> _WORK ITEM_: Take the records below and print them verbatim up to and including the line that carries "Calculated thin-foil intensities".

Segment Open
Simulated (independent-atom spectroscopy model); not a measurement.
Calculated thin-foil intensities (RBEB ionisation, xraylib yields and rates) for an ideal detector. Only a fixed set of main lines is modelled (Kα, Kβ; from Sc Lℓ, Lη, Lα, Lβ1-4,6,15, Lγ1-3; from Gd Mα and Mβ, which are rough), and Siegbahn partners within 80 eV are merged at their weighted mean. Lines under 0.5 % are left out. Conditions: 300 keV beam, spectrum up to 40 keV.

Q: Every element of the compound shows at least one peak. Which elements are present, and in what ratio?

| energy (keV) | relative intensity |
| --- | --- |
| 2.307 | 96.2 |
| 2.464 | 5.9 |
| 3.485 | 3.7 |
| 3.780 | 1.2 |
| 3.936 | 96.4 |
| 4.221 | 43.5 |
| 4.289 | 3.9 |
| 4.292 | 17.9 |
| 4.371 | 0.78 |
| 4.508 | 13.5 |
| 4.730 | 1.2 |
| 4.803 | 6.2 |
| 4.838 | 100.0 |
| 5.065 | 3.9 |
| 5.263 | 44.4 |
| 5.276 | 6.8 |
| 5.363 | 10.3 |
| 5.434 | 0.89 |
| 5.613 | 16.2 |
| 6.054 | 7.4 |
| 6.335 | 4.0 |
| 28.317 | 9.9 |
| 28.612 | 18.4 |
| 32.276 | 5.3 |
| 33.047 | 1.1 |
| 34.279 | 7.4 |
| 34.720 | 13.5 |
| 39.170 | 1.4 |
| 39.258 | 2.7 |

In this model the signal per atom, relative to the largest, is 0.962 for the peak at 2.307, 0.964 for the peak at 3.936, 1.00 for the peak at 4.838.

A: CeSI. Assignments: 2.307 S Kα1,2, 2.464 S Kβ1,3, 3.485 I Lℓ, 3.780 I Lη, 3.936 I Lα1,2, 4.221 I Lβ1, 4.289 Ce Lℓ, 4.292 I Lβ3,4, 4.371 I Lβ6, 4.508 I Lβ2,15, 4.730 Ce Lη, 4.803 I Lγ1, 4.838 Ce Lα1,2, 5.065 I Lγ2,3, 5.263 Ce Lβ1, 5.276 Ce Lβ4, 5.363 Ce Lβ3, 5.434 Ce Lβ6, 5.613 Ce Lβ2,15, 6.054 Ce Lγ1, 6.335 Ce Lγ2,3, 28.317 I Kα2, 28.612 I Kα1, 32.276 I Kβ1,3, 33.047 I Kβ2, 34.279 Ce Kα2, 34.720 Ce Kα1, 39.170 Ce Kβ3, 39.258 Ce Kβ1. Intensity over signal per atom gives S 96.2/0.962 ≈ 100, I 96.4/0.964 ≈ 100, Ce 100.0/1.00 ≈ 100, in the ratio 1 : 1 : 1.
Segment Closed

> _EXERCISE RESPONSE_:
Simulated (independent-atom spectroscopy model); not a measurement.
Calculated thin-foil intensities (RBEB ionisation, xraylib yields and rates) for an ideal detector. Only a fixed set of main lines is modelled (Kα, Kβ; from Sc Lℓ, Lη, Lα, Lβ1-4,6,15, Lγ1-3; from Gd Mα and Mβ, which are rough), and Siegbahn partners within 80 eV are merged at their weighted mean. Lines under 0.5 % are left out. Conditions: 300 keV beam, spectrum up to 40 keV.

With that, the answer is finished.